### Work order
Copy out exactly the lines from the start of the data to the line containing "The first picture". Include both.

### Study material
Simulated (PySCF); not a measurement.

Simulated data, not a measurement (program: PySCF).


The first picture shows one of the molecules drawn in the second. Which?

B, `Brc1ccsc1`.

### Exercise solution
Simulated (PySCF); not a measurement.

Simulated data, not a measurement (program: PySCF).


The first picture shows one of the molecules drawn in the second. Which?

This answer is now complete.